§ Work request
What do the lines say from the start of the entries through the one containing "Ansatz 0.2.0; plane-wave"? Repeat them exactly.

§ Supplied information
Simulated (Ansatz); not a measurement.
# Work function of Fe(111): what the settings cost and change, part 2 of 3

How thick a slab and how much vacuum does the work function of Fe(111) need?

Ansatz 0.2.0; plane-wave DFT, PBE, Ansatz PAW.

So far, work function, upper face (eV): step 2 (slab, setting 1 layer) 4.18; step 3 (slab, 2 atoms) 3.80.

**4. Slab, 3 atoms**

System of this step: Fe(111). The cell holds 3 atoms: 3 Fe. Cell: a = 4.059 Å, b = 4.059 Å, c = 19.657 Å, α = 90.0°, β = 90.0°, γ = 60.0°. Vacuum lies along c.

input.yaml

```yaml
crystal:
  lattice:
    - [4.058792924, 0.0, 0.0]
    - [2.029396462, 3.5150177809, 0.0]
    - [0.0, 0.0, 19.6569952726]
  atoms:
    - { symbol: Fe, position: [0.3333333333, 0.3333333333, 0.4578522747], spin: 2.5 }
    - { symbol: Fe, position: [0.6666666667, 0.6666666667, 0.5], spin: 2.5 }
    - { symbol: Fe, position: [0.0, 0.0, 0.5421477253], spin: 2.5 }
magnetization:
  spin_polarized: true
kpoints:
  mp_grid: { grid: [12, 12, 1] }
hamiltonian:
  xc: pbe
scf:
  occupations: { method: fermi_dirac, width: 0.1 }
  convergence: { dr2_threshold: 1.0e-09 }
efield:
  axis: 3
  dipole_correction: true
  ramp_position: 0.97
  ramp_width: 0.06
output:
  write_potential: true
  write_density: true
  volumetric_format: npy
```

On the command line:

§ Task response
Simulated (Ansatz); not a measurement.
# Work function of Fe(111): what the settings cost and change, part 2 of 3

How thick a slab and how much vacuum does the work function of Fe(111) need?

Ansatz 0.2.0; plane-wave DFT, PBE, Ansatz PAW.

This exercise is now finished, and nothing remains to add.